■ TASK ITEM:
Where the records below reach the line containing "VASP | Ansatz |", start transcribing, and end with the line containing "Ansatz ran all-electron", exactly and with nothing else added.

◆ ◆ ◆
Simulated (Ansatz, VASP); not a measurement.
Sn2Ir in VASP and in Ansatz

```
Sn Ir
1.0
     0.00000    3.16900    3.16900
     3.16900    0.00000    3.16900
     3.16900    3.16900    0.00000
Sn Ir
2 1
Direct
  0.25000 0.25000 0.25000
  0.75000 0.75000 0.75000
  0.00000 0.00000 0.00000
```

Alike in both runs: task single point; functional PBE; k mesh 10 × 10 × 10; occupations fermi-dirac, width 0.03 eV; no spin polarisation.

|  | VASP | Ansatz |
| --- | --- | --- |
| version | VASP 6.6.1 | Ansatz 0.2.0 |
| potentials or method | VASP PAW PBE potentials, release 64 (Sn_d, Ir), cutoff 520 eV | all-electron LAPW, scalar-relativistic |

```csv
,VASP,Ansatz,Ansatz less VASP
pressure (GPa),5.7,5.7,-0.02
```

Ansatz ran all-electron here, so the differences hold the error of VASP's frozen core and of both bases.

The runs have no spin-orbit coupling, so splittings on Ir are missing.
◆ ◆ ◆

■ WORKED SOLUTION:
|  | VASP | Ansatz |
| --- | --- | --- |
| version | VASP 6.6.1 | Ansatz 0.2.0 |
| potentials or method | VASP PAW PBE potentials, release 64 (Sn_d, Ir), cutoff 520 eV | all-electron LAPW, scalar-relativistic |

```csv
,VASP,Ansatz,Ansatz less VASP
pressure (GPa),5.7,5.7,-0.02
```

Ansatz ran all-electron here, so the differences hold the error of VASP's frozen core and of both bases.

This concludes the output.